_INFORMATION SHOWN_.
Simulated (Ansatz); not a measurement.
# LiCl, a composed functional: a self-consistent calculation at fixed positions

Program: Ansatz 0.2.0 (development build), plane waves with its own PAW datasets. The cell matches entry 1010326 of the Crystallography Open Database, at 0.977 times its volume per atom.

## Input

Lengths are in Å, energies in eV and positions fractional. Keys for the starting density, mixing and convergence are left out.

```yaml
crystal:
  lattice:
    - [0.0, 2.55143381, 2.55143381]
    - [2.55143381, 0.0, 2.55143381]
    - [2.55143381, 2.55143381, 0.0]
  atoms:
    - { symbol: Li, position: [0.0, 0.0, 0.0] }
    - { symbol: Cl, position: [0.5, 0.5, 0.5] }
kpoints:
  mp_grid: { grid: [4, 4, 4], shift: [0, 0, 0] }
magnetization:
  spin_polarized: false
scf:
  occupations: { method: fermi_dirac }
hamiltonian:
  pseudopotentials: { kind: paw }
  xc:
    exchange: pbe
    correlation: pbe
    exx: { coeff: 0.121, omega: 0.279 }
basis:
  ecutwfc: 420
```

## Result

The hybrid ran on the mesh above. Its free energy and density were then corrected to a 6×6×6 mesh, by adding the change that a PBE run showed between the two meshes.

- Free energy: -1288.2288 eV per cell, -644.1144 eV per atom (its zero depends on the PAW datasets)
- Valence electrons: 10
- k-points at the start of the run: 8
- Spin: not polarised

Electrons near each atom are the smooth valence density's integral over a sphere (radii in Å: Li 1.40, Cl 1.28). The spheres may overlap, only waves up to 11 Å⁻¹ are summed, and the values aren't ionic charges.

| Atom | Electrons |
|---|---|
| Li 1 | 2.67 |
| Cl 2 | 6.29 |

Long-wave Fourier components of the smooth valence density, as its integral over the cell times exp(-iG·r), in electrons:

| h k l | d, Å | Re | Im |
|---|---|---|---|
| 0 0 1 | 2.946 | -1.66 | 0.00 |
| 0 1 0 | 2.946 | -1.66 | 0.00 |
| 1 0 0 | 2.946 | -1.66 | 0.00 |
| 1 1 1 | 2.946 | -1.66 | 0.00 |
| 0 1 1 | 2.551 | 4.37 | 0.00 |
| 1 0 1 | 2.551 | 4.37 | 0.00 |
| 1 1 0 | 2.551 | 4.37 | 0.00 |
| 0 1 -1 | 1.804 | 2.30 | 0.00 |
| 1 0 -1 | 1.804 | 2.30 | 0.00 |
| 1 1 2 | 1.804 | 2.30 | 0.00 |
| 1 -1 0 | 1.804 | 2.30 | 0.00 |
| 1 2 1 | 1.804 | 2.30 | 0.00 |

_ACTION ITEM_. Copy out the data above word for word, starting at its first line and ending with the line that contains "- Spin: not polarised".

_WRITTEN ANSWER_.
Simulated (Ansatz); not a measurement.
# LiCl, a composed functional: a self-consistent calculation at fixed positions

Program: Ansatz 0.2.0 (development build), plane waves with its own PAW datasets. The cell matches entry 1010326 of the Crystallography Open Database, at 0.977 times its volume per atom.

## Input

Lengths are in Å, energies in eV and positions fractional. Keys for the starting density, mixing and convergence are left out.

```yaml
crystal:
  lattice:
    - [0.0, 2.55143381, 2.55143381]
    - [2.55143381, 0.0, 2.55143381]
    - [2.55143381, 2.55143381, 0.0]
  atoms:
    - { symbol: Li, position: [0.0, 0.0, 0.0] }
    - { symbol: Cl, position: [0.5, 0.5, 0.5] }
kpoints:
  mp_grid: { grid: [4, 4, 4], shift: [0, 0, 0] }
magnetization:
  spin_polarized: false
scf:
  occupations: { method: fermi_dirac }
hamiltonian:
  pseudopotentials: { kind: paw }
  xc:
    exchange: pbe
    correlation: pbe
    exx: { coeff: 0.121, omega: 0.279 }
basis:
  ecutwfc: 420
```

## Result

The hybrid ran on the mesh above. Its free energy and density were then corrected to a 6×6×6 mesh, by adding the change that a PBE run showed between the two meshes.

- Free energy: -1288.2288 eV per cell, -644.1144 eV per atom (its zero depends on the PAW datasets)
- Valence electrons: 10
- k-points at the start of the run: 8
- Spin: not polarised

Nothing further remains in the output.